Data records:
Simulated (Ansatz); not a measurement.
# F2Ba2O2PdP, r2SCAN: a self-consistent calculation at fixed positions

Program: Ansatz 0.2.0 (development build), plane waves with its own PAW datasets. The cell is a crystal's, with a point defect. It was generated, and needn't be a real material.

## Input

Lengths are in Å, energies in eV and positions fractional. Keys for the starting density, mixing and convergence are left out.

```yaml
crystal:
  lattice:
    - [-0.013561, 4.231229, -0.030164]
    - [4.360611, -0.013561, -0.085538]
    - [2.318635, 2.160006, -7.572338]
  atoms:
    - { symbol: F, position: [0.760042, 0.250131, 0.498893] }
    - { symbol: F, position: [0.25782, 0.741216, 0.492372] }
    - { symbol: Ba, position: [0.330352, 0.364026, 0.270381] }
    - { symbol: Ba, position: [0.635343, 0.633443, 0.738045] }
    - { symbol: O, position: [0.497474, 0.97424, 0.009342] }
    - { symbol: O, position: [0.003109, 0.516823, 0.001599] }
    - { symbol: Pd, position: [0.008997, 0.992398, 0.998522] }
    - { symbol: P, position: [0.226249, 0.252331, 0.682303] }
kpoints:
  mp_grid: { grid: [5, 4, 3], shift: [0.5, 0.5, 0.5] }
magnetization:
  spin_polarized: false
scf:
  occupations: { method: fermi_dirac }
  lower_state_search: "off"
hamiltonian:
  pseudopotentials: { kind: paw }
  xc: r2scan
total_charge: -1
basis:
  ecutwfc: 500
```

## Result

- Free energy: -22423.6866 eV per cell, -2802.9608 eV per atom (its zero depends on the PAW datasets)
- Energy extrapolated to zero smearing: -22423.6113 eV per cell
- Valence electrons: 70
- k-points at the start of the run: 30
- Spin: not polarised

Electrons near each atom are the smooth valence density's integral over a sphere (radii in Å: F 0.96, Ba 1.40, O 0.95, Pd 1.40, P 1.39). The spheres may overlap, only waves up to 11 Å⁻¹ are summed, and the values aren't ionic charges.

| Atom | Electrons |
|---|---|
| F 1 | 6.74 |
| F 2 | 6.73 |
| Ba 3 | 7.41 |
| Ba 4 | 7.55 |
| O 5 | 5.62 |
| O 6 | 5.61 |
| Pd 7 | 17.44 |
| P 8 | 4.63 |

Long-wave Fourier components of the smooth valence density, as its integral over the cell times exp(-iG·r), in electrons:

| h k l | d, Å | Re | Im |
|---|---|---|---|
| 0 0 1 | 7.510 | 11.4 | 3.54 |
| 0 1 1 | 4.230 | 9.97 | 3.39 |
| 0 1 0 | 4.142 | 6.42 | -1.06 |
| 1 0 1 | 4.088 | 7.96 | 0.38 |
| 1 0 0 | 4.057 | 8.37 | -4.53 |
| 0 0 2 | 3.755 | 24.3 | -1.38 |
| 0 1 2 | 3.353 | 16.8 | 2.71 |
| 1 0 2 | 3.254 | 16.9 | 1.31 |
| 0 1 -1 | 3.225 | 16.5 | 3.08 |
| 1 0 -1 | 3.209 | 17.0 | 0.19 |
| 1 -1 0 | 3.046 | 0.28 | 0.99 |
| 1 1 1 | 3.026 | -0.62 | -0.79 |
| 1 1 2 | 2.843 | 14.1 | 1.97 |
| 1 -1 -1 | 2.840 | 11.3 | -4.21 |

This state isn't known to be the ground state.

Work task: Retype only this portion of the data above: the line containing "9.97 | 3.39 |", the line containing "11.3 | -4.21 |", and all lines between them, exactly.

Solution:
| 0 1 1 | 4.230 | 9.97 | 3.39 |
| 0 1 0 | 4.142 | 6.42 | -1.06 |
| 1 0 1 | 4.088 | 7.96 | 0.38 |
| 1 0 0 | 4.057 | 8.37 | -4.53 |
| 0 0 2 | 3.755 | 24.3 | -1.38 |
| 0 1 2 | 3.353 | 16.8 | 2.71 |
| 1 0 2 | 3.254 | 16.9 | 1.31 |
| 0 1 -1 | 3.225 | 16.5 | 3.08 |
| 1 0 -1 | 3.209 | 17.0 | 0.19 |
| 1 -1 0 | 3.046 | 0.28 | 0.99 |
| 1 1 1 | 3.026 | -0.62 | -0.79 |
| 1 1 2 | 2.843 | 14.1 | 1.97 |
| 1 -1 -1 | 2.840 | 11.3 | -4.21 |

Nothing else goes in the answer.